- [Task item]:
When the line containing "On the command" appears in the data below, begin copying there and stop only after the line containing "Elapsed: 1.7 min, on".

═════ Record excerpts ═════

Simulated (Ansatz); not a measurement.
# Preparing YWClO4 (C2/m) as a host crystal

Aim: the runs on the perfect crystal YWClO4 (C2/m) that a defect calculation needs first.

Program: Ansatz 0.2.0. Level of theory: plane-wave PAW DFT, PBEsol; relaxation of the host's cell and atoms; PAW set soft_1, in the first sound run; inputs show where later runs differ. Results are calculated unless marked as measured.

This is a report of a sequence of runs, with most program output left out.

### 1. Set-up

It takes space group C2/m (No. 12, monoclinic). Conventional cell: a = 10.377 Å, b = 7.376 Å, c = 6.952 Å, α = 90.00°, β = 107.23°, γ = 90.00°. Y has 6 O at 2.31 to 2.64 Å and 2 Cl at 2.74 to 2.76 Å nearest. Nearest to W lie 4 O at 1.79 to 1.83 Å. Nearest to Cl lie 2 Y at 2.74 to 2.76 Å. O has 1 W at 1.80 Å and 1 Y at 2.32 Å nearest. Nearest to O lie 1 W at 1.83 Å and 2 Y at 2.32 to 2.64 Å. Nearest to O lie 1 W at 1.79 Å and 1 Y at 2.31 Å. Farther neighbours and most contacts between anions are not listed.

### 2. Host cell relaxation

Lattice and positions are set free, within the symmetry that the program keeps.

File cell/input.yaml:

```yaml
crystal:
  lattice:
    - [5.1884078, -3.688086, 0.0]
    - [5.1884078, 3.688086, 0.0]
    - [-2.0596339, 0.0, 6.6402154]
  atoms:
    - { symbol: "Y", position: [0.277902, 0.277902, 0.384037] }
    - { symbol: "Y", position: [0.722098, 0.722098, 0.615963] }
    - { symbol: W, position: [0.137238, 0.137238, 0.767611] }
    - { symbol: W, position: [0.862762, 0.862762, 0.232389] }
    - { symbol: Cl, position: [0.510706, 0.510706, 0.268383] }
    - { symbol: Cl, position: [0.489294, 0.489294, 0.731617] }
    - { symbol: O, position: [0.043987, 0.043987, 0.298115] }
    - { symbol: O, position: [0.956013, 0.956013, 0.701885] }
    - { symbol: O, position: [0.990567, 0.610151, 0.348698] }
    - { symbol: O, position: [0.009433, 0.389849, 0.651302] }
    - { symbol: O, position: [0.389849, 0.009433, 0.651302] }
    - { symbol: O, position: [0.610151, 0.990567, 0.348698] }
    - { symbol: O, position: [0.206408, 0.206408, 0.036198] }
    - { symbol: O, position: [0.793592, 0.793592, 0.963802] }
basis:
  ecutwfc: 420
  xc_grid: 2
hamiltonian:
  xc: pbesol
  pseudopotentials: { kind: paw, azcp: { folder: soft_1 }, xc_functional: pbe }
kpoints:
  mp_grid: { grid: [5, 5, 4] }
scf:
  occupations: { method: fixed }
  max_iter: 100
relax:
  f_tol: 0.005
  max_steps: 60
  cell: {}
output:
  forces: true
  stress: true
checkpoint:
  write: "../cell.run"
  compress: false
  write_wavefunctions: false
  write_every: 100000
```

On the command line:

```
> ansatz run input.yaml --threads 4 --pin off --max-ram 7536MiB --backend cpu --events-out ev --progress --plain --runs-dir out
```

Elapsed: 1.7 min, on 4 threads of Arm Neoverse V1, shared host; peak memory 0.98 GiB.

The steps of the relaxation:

═════

- [Task answer]:
On the command line:

```
> ansatz run input.yaml --threads 4 --pin off --max-ram 7536MiB --backend cpu --events-out ev --progress --plain --runs-dir out
```

Elapsed: 1.7 min, on 4 threads of Arm Neoverse V1, shared host; peak memory 0.98 GiB.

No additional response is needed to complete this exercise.